┄┄┄┄┄┄┄┄┄┄

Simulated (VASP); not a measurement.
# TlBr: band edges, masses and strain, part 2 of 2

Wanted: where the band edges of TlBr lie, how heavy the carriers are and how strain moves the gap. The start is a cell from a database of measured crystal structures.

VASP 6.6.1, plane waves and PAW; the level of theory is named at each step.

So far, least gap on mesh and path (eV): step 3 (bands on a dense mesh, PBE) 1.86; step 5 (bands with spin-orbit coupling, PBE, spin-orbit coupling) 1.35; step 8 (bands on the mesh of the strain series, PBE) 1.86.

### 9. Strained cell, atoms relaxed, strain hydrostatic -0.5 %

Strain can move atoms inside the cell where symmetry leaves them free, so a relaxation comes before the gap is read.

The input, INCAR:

┄┄┄┄┄┄┄┄┄┄

- [REQUIREMENT]:
All that is wanted is a faithful reproduction of the line above with "Wanted: where the", the line with "Strain can move", and every line in between.

- [TASK RESULT]:
Wanted: where the band edges of TlBr lie, how heavy the carriers are and how strain moves the gap. The start is a cell from a database of measured crystal structures.

VASP 6.6.1, plane waves and PAW; the level of theory is named at each step.

So far, least gap on mesh and path (eV): step 3 (bands on a dense mesh, PBE) 1.86; step 5 (bands with spin-orbit coupling, PBE, spin-orbit coupling) 1.35; step 8 (bands on the mesh of the strain series, PBE) 1.86.

### 9. Strained cell, atoms relaxed, strain hydrostatic -0.5 %

Strain can move atoms inside the cell where symmetry leaves them free, so a relaxation comes before the gap is read.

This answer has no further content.